DATA TO EXAMINE: Begin
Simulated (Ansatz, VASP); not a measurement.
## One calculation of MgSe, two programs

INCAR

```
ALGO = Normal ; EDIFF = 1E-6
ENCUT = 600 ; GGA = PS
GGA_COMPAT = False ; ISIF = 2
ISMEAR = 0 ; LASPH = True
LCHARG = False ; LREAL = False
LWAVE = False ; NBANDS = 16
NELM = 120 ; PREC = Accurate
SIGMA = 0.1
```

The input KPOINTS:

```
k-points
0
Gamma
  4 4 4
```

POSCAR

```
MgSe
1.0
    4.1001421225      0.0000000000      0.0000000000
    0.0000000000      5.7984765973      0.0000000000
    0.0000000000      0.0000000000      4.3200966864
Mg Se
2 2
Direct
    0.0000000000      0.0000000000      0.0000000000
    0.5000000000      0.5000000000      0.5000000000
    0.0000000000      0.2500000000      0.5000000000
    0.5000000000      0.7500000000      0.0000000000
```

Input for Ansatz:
DATA TO EXAMINE: End

--- WORK INSTRUCTION ---
The response has to match the data exactly, line for line.

--- YOUR SOLUTION ---
Simulated (Ansatz, VASP); not a measurement.
## One calculation of MgSe, two programs

INCAR

```
ALGO = Normal ; EDIFF = 1E-6
ENCUT = 600 ; GGA = PS
GGA_COMPAT = False ; ISIF = 2
ISMEAR = 0 ; LASPH = True
LCHARG = False ; LREAL = False
LWAVE = False ; NBANDS = 16
NELM = 120 ; PREC = Accurate
SIGMA = 0.1
```

The input KPOINTS:

```
k-points
0
Gamma
  4 4 4
```

POSCAR

```
MgSe
1.0
    4.1001421225      0.0000000000      0.0000000000
    0.0000000000      5.7984765973      0.0000000000
    0.0000000000      0.0000000000      4.3200966864
Mg Se
2 2
Direct
    0.0000000000      0.0000000000      0.0000000000
    0.5000000000      0.5000000000      0.5000000000
    0.0000000000      0.2500000000      0.5000000000
    0.5000000000      0.7500000000      0.0000000000
```

Input for Ansatz:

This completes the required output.